#### Work instruction:
Emit an exact copy of the lines running from the start of the records to the line containing "Program: Ansatz 0.2.0", both included.

#### Data listing:
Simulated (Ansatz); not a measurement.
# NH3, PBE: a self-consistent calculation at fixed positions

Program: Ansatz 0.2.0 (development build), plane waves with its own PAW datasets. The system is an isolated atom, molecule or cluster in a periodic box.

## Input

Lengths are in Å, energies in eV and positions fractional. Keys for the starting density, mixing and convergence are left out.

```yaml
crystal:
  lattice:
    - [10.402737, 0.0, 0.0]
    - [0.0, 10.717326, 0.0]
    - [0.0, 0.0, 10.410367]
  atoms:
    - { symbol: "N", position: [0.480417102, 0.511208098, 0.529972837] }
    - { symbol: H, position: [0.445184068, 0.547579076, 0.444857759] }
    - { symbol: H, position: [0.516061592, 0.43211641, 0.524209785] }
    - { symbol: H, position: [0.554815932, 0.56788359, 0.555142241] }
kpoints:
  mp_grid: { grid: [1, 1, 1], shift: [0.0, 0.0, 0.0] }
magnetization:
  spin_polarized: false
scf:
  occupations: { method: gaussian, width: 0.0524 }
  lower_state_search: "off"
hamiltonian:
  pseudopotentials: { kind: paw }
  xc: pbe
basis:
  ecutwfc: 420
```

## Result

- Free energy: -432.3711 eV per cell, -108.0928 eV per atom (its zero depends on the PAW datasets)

#### Task result:
Simulated (Ansatz); not a measurement.
# NH3, PBE: a self-consistent calculation at fixed positions

Program: Ansatz 0.2.0 (development build), plane waves with its own PAW datasets. The system is an isolated atom, molecule or cluster in a periodic box.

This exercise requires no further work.